## Required action
Each line from the beginning of the entries below through the line that includes "Cell of 64 host" must be returned exactly as given.

## The data
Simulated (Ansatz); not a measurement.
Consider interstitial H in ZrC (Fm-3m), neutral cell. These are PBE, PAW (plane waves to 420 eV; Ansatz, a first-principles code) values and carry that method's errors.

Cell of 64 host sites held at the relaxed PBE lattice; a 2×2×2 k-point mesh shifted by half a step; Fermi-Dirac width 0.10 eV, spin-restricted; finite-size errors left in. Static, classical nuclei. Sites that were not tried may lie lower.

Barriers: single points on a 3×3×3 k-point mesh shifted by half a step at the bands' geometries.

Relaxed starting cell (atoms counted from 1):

## Answer space
Simulated (Ansatz); not a measurement.
Consider interstitial H in ZrC (Fm-3m), neutral cell. These are PBE, PAW (plane waves to 420 eV; Ansatz, a first-principles code) values and carry that method's errors.

Cell of 64 host sites held at the relaxed PBE lattice; a 2×2×2 k-point mesh shifted by half a step; Fermi-Dirac width 0.10 eV, spin-restricted; finite-size errors left in. Static, classical nuclei. Sites that were not tried may lie lower.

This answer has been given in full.